PROVIDED DATA:
# # # # # # #
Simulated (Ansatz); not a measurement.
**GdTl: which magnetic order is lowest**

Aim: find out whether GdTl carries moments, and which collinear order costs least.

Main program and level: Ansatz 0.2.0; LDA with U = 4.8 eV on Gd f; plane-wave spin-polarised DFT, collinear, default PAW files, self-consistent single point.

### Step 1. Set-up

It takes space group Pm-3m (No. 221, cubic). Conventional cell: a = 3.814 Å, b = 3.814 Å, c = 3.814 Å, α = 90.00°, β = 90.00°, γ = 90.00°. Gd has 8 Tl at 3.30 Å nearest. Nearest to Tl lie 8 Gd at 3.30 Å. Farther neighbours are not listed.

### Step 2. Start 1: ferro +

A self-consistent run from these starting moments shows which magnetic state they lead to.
# # # # # # #

WORK REQUEST: A full, exact copy of the entries is required. Return it.

ANSWER SECTION:
Simulated (Ansatz); not a measurement.
**GdTl: which magnetic order is lowest**

Aim: find out whether GdTl carries moments, and which collinear order costs least.

Main program and level: Ansatz 0.2.0; LDA with U = 4.8 eV on Gd f; plane-wave spin-polarised DFT, collinear, default PAW files, self-consistent single point.

### Step 1. Set-up

It takes space group Pm-3m (No. 221, cubic). Conventional cell: a = 3.814 Å, b = 3.814 Å, c = 3.814 Å, α = 90.00°, β = 90.00°, γ = 90.00°. Gd has 8 Tl at 3.30 Å nearest. Nearest to Tl lie 8 Gd at 3.30 Å. Farther neighbours are not listed.

### Step 2. Start 1: ferro +

A self-consistent run from these starting moments shows which magnetic state they lead to.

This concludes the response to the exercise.